#### Entries shown
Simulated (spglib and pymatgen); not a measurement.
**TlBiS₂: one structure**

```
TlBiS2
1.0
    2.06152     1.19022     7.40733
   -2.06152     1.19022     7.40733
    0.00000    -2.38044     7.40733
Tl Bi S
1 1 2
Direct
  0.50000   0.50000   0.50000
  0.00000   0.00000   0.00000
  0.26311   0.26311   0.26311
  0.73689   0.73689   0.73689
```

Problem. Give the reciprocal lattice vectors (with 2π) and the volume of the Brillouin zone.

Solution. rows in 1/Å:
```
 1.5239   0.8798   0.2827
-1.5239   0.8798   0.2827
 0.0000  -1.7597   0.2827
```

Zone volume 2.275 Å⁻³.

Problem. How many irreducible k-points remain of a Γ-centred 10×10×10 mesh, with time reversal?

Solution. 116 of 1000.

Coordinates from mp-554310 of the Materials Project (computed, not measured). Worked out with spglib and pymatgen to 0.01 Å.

#### Work order
Output every entry exactly.

#### Written solution
Simulated (spglib and pymatgen); not a measurement.
**TlBiS₂: one structure**

```
TlBiS2
1.0
    2.06152     1.19022     7.40733
   -2.06152     1.19022     7.40733
    0.00000    -2.38044     7.40733
Tl Bi S
1 1 2
Direct
  0.50000   0.50000   0.50000
  0.00000   0.00000   0.00000
  0.26311   0.26311   0.26311
  0.73689   0.73689   0.73689
```

Problem. Give the reciprocal lattice vectors (with 2π) and the volume of the Brillouin zone.

Solution. rows in 1/Å:
```
 1.5239   0.8798   0.2827
-1.5239   0.8798   0.2827
 0.0000  -1.7597   0.2827
```

Zone volume 2.275 Å⁻³.

Problem. How many irreducible k-points remain of a Γ-centred 10×10×10 mesh, with time reversal?

Solution. 116 of 1000.

Coordinates from mp-554310 of the Materials Project (computed, not measured). Worked out with spglib and pymatgen to 0.01 Å.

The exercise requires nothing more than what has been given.